BRIEF =>
Exact repetition of the data below is required.

──────
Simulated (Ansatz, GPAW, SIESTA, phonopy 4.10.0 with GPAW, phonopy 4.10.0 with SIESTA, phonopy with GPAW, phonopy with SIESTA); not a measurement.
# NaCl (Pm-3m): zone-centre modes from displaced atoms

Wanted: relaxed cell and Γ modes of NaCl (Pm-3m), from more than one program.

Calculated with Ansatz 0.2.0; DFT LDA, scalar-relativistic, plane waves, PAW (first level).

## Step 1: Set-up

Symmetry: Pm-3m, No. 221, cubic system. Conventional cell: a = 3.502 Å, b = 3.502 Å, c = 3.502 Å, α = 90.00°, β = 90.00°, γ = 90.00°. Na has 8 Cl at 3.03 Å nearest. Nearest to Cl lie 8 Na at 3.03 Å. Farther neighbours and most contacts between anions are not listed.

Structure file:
──────

RESPONSE =>
Simulated (Ansatz, GPAW, SIESTA, phonopy 4.10.0 with GPAW, phonopy 4.10.0 with SIESTA, phonopy with GPAW, phonopy with SIESTA); not a measurement.
# NaCl (Pm-3m): zone-centre modes from displaced atoms

Wanted: relaxed cell and Γ modes of NaCl (Pm-3m), from more than one program.

Calculated with Ansatz 0.2.0; DFT LDA, scalar-relativistic, plane waves, PAW (first level).

## Step 1: Set-up

Symmetry: Pm-3m, No. 221, cubic system. Conventional cell: a = 3.502 Å, b = 3.502 Å, c = 3.502 Å, α = 90.00°, β = 90.00°, γ = 90.00°. Na has 8 Cl at 3.03 Å nearest. Nearest to Cl lie 8 Na at 3.03 Å. Farther neighbours and most contacts between anions are not listed.

Structure file:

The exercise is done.